Work item: Print the lines of the data, starting with the first, up to and including the line where "Figure 1. The" appears.

◇ ◇ ◇ ◇

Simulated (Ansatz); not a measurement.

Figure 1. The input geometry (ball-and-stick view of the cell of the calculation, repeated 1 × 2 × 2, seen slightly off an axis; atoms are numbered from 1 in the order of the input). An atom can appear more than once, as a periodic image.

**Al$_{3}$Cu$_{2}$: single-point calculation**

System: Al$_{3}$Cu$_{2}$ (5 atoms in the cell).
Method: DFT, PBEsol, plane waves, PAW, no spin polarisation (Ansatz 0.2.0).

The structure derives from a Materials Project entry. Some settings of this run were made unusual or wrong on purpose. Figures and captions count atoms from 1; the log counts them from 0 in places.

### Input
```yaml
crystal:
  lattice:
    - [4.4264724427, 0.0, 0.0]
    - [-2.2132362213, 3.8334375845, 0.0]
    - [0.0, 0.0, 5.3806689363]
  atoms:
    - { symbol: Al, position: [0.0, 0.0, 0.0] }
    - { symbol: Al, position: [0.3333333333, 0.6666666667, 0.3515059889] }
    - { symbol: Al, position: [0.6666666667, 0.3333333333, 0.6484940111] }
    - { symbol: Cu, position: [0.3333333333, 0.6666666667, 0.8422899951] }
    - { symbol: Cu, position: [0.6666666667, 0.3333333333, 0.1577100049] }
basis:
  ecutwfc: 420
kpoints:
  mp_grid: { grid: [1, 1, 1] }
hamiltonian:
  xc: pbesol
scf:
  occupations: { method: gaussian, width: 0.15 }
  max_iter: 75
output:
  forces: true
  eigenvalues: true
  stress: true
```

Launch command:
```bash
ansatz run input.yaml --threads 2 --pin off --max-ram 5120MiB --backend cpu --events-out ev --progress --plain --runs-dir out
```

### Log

◇ ◇ ◇ ◇

Your response:
Simulated (Ansatz); not a measurement.

Figure 1. The input geometry (ball-and-stick view of the cell of the calculation, repeated 1 × 2 × 2, seen slightly off an axis; atoms are numbered from 1 in the order of the input). An atom can appear more than once, as a periodic image.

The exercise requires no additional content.